● Entries supplied
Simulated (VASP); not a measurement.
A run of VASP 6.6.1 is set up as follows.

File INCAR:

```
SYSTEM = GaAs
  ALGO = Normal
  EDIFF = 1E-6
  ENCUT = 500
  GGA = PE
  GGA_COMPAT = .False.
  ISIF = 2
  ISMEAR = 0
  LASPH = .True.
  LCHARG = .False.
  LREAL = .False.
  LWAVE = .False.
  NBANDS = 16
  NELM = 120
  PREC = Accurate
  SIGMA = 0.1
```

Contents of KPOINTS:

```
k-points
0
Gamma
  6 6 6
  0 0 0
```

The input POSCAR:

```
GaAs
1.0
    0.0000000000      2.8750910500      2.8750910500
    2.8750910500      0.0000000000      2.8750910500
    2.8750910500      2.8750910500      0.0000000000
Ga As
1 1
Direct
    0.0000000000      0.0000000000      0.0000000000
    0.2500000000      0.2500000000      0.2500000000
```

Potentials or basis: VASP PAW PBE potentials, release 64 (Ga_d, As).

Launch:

● Requirement
Write the records out once more, word for word.

● Exercise output
Simulated (VASP); not a measurement.
A run of VASP 6.6.1 is set up as follows.

File INCAR:

```
SYSTEM = GaAs
  ALGO = Normal
  EDIFF = 1E-6
  ENCUT = 500
  GGA = PE
  GGA_COMPAT = .False.
  ISIF = 2
  ISMEAR = 0
  LASPH = .True.
  LCHARG = .False.
  LREAL = .False.
  LWAVE = .False.
  NBANDS = 16
  NELM = 120
  PREC = Accurate
  SIGMA = 0.1
```

Contents of KPOINTS:

```
k-points
0
Gamma
  6 6 6
  0 0 0
```

The input POSCAR:

```
GaAs
1.0
    0.0000000000      2.8750910500      2.8750910500
    2.8750910500      0.0000000000      2.8750910500
    2.8750910500      2.8750910500      0.0000000000
Ga As
1 1
Direct
    0.0000000000      0.0000000000      0.0000000000
    0.2500000000      0.2500000000      0.2500000000
```

Potentials or basis: VASP PAW PBE potentials, release 64 (Ga_d, As).

Launch:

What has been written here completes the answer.